SUPPLIED MATERIAL:
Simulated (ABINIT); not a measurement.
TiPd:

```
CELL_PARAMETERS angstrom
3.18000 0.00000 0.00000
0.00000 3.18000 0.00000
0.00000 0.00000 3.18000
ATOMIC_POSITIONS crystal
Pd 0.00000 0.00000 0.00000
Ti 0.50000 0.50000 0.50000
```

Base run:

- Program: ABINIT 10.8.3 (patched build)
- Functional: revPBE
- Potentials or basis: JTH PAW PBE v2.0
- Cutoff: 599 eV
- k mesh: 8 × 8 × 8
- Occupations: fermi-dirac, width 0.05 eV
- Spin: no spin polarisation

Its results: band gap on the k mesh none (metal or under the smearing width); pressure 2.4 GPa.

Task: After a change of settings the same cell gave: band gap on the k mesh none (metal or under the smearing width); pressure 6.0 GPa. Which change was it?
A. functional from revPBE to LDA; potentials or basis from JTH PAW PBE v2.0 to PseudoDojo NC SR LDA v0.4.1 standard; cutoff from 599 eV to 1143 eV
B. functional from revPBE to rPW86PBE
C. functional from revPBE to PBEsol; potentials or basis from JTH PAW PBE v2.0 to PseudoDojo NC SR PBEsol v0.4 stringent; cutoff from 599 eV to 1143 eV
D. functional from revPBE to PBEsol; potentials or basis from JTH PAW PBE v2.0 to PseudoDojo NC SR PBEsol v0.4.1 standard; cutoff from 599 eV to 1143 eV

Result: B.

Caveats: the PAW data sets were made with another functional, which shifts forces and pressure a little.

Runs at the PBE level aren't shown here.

REQUIRED ACTION: Going down from the first line of the entries above, restate each line word for word until the line holding "Caveats: the PAW" is done.

ANSWER AREA:
Simulated (ABINIT); not a measurement.
TiPd:

```
CELL_PARAMETERS angstrom
3.18000 0.00000 0.00000
0.00000 3.18000 0.00000
0.00000 0.00000 3.18000
ATOMIC_POSITIONS crystal
Pd 0.00000 0.00000 0.00000
Ti 0.50000 0.50000 0.50000
```

Base run:

- Program: ABINIT 10.8.3 (patched build)
- Functional: revPBE
- Potentials or basis: JTH PAW PBE v2.0
- Cutoff: 599 eV
- k mesh: 8 × 8 × 8
- Occupations: fermi-dirac, width 0.05 eV
- Spin: no spin polarisation

Its results: band gap on the k mesh none (metal or under the smearing width); pressure 2.4 GPa.

Task: After a change of settings the same cell gave: band gap on the k mesh none (metal or under the smearing width); pressure 6.0 GPa. Which change was it?
A. functional from revPBE to LDA; potentials or basis from JTH PAW PBE v2.0 to PseudoDojo NC SR LDA v0.4.1 standard; cutoff from 599 eV to 1143 eV
B. functional from revPBE to rPW86PBE
C. functional from revPBE to PBEsol; potentials or basis from JTH PAW PBE v2.0 to PseudoDojo NC SR PBEsol v0.4 stringent; cutoff from 599 eV to 1143 eV
D. functional from revPBE to PBEsol; potentials or basis from JTH PAW PBE v2.0 to PseudoDojo NC SR PBEsol v0.4.1 standard; cutoff from 599 eV to 1143 eV

Result: B.

Caveats: the PAW data sets were made with another functional, which shifts forces and pressure a little.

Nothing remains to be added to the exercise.